__Assignment__:
Please repeat the records below exactly, from the first line through the line containing "Which inputs matter", and nothing more.

__Dataset records__:
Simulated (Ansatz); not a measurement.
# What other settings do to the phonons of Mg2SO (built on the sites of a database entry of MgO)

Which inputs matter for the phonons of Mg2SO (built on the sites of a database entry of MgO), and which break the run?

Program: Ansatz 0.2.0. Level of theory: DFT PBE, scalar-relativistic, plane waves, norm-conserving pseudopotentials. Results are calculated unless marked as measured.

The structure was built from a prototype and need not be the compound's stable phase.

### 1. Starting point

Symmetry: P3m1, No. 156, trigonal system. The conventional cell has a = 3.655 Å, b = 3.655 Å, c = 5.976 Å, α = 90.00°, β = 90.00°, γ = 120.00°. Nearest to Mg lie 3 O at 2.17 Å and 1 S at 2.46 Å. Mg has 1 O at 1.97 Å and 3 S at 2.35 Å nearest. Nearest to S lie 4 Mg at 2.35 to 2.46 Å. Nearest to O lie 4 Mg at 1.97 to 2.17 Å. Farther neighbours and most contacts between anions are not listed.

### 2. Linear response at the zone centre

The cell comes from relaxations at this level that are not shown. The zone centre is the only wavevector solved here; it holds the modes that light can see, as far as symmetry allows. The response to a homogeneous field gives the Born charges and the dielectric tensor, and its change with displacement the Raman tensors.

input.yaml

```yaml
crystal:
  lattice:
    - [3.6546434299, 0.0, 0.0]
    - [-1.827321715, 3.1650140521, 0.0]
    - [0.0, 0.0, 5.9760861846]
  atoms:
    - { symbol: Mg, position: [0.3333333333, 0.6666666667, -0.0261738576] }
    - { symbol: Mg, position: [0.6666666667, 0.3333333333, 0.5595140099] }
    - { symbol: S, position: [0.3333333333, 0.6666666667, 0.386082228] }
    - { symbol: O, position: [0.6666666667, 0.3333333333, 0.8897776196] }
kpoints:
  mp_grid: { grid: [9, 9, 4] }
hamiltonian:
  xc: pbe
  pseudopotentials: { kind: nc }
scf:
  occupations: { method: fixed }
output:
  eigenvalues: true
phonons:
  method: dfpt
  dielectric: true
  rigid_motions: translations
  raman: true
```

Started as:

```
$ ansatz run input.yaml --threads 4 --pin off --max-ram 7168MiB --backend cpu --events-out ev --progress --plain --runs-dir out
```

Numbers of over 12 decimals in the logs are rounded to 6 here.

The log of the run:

__Task response__:
Simulated (Ansatz); not a measurement.
# What other settings do to the phonons of Mg2SO (built on the sites of a database entry of MgO)

Which inputs matter for the phonons of Mg2SO (built on the sites of a database entry of MgO), and which break the run?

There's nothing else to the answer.